--- START ---
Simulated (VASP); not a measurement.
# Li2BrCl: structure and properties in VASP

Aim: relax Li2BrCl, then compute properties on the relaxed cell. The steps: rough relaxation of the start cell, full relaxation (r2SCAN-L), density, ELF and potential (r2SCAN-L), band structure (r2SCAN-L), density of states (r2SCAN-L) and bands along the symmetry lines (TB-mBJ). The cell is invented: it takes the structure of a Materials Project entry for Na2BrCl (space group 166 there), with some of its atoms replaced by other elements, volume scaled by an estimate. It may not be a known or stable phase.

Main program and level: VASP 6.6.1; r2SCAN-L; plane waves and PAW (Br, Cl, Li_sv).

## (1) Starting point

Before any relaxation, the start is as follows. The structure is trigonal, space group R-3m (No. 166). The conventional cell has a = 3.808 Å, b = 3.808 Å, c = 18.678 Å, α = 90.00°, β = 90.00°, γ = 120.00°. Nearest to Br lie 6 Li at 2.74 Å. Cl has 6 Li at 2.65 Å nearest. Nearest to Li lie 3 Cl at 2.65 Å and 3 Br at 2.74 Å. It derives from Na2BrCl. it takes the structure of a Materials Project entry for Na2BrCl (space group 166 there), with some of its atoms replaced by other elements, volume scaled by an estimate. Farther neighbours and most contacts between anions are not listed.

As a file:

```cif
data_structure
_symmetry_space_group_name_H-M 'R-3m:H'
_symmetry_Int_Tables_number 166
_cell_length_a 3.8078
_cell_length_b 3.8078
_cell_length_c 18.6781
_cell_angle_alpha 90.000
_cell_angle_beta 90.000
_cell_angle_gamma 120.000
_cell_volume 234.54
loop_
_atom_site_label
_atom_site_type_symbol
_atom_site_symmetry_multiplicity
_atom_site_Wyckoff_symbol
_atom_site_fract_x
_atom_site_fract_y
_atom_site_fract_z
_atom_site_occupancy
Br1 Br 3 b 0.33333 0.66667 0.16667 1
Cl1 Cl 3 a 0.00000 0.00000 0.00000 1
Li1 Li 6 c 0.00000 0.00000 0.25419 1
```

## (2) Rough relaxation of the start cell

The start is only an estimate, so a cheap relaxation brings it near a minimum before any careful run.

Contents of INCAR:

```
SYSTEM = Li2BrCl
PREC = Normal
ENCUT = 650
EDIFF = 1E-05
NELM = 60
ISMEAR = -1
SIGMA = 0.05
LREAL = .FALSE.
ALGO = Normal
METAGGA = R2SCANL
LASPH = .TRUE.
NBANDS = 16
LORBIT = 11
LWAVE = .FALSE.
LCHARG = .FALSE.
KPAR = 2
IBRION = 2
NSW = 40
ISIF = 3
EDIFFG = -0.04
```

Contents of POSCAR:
--- END ---

# WORK ORDER
For this exercise, please copy exactly the lines of the material above from its first line through the line where "# Li2BrCl: structure and properties in VASP" appears.

# TASK SOLUTION
Simulated (VASP); not a measurement.
# Li2BrCl: structure and properties in VASP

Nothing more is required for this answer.